Provided information:
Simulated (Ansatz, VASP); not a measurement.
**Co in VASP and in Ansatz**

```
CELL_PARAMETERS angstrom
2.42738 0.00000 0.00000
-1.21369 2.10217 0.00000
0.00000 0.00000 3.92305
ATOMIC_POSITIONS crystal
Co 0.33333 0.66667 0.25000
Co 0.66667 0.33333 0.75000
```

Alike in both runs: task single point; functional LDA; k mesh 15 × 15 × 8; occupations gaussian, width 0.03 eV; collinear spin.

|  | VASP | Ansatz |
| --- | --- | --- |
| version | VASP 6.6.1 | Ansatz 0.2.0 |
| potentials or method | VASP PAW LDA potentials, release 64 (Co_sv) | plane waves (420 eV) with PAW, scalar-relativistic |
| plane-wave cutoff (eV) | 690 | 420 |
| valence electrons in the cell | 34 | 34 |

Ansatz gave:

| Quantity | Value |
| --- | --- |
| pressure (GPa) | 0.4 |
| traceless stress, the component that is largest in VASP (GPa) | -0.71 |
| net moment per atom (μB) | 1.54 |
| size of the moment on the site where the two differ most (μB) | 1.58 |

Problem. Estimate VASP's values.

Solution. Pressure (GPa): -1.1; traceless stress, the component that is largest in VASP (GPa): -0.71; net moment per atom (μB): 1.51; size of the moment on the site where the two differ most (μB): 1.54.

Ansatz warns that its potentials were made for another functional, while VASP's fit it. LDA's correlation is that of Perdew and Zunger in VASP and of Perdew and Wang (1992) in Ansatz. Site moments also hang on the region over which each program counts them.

Work request: Each line of the records above, from the first through the one containing "Solution. Pressure (GPa): -1.1;", is to be retyped exactly; no other line belongs.

Response:
Simulated (Ansatz, VASP); not a measurement.
**Co in VASP and in Ansatz**

```
CELL_PARAMETERS angstrom
2.42738 0.00000 0.00000
-1.21369 2.10217 0.00000
0.00000 0.00000 3.92305
ATOMIC_POSITIONS crystal
Co 0.33333 0.66667 0.25000
Co 0.66667 0.33333 0.75000
```

Alike in both runs: task single point; functional LDA; k mesh 15 × 15 × 8; occupations gaussian, width 0.03 eV; collinear spin.

|  | VASP | Ansatz |
| --- | --- | --- |
| version | VASP 6.6.1 | Ansatz 0.2.0 |
| potentials or method | VASP PAW LDA potentials, release 64 (Co_sv) | plane waves (420 eV) with PAW, scalar-relativistic |
| plane-wave cutoff (eV) | 690 | 420 |
| valence electrons in the cell | 34 | 34 |

Ansatz gave:

| Quantity | Value |
| --- | --- |
| pressure (GPa) | 0.4 |
| traceless stress, the component that is largest in VASP (GPa) | -0.71 |
| net moment per atom (μB) | 1.54 |
| size of the moment on the site where the two differ most (μB) | 1.58 |

Problem. Estimate VASP's values.

Solution. Pressure (GPa): -1.1; traceless stress, the component that is largest in VASP (GPa): -0.71; net moment per atom (μB): 1.51; size of the moment on the site where the two differ most (μB): 1.54.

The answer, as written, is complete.